*ASSIGNED TASK:* Could you retype, exactly as written, every line from the top of the records through the line that contains "Given the formula"?

■ ■ ■

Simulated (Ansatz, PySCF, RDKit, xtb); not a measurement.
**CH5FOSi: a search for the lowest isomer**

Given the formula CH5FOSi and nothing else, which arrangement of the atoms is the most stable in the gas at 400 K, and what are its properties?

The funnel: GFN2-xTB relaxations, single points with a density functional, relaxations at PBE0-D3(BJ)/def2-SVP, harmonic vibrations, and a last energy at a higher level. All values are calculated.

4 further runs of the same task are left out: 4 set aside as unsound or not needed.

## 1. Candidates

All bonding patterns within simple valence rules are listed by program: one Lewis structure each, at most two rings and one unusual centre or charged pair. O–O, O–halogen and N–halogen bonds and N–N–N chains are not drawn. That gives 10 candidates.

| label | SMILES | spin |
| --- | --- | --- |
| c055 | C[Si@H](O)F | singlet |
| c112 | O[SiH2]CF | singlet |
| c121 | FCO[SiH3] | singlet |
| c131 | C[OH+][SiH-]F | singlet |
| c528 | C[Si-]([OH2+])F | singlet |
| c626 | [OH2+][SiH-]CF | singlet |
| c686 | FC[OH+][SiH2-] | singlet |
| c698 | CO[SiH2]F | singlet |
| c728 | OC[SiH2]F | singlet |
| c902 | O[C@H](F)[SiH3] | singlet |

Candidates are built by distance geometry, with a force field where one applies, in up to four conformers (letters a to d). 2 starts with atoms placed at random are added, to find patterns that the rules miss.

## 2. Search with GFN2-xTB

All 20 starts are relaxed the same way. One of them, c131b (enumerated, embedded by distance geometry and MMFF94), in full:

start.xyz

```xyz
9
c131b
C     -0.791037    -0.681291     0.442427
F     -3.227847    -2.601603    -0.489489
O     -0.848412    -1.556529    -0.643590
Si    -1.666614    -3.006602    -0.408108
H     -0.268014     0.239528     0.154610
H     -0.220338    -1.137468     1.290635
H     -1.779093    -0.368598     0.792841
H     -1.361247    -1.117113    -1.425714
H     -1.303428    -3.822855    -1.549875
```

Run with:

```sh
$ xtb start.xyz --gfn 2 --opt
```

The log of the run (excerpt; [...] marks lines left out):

■ ■ ■

*TASK RESPONSE:*
Simulated (Ansatz, PySCF, RDKit, xtb); not a measurement.
**CH5FOSi: a search for the lowest isomer**

Given the formula CH5FOSi and nothing else, which arrangement of the atoms is the most stable in the gas at 400 K, and what are its properties?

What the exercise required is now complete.